SUPPLIED RECORDS:
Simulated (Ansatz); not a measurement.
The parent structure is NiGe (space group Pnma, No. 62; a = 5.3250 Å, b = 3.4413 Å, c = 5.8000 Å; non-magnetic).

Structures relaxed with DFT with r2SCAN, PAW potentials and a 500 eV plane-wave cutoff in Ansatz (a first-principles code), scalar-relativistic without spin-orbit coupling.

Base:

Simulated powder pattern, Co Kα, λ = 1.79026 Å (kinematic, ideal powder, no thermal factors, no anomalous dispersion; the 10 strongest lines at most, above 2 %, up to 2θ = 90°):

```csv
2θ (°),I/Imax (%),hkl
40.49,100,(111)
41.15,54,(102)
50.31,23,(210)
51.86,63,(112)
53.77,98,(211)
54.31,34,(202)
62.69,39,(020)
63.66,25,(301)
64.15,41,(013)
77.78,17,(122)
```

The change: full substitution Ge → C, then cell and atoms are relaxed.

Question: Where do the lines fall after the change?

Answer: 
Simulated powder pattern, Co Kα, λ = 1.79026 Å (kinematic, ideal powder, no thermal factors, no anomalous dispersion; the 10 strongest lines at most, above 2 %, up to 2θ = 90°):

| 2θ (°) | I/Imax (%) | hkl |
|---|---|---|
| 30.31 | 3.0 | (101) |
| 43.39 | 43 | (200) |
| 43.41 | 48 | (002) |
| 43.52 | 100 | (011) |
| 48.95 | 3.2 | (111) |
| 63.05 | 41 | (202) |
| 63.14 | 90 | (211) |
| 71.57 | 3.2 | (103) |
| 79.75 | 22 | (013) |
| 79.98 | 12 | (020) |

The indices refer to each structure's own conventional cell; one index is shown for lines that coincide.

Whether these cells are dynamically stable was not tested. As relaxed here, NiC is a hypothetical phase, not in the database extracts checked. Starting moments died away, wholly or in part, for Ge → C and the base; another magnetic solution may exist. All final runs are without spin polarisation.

WORK ORDER:
Starting from the top of the records and ending at the line that contains "The change: full", repeat each line exactly and return only those lines.

TASK RESPONSE:
Simulated (Ansatz); not a measurement.
The parent structure is NiGe (space group Pnma, No. 62; a = 5.3250 Å, b = 3.4413 Å, c = 5.8000 Å; non-magnetic).

Structures relaxed with DFT with r2SCAN, PAW potentials and a 500 eV plane-wave cutoff in Ansatz (a first-principles code), scalar-relativistic without spin-orbit coupling.

Base:

Simulated powder pattern, Co Kα, λ = 1.79026 Å (kinematic, ideal powder, no thermal factors, no anomalous dispersion; the 10 strongest lines at most, above 2 %, up to 2θ = 90°):

```csv
2θ (°),I/Imax (%),hkl
40.49,100,(111)
41.15,54,(102)
50.31,23,(210)
51.86,63,(112)
53.77,98,(211)
54.31,34,(202)
62.69,39,(020)
63.66,25,(301)
64.15,41,(013)
77.78,17,(122)
```

The change: full substitution Ge → C, then cell and atoms are relaxed.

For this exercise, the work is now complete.